### [Input data]
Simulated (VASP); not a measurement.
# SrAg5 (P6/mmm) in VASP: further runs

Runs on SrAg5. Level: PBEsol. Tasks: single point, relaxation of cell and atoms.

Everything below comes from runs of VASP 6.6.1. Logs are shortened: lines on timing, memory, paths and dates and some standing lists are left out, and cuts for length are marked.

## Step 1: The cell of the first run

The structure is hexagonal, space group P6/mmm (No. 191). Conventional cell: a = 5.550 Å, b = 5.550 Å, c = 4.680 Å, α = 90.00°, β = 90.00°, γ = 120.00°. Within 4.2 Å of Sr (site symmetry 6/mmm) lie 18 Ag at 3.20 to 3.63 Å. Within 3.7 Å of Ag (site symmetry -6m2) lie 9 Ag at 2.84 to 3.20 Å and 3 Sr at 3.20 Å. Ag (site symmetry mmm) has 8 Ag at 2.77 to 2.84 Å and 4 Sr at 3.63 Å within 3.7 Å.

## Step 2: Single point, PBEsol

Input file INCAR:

### [Required action]
Output exactly the lines of the material above from the one containing "## Step 1: The cell of the first run" up to and including the one containing "## Step 2: Single point, PBEsol".

### [Task answer]
## Step 1: The cell of the first run

The structure is hexagonal, space group P6/mmm (No. 191). Conventional cell: a = 5.550 Å, b = 5.550 Å, c = 4.680 Å, α = 90.00°, β = 90.00°, γ = 120.00°. Within 4.2 Å of Sr (site symmetry 6/mmm) lie 18 Ag at 3.20 to 3.63 Å. Within 3.7 Å of Ag (site symmetry -6m2) lie 9 Ag at 2.84 to 3.20 Å and 3 Sr at 3.20 Å. Ag (site symmetry mmm) has 8 Ag at 2.77 to 2.84 Å and 4 Sr at 3.63 Å within 3.7 Å.

## Step 2: Single point, PBEsol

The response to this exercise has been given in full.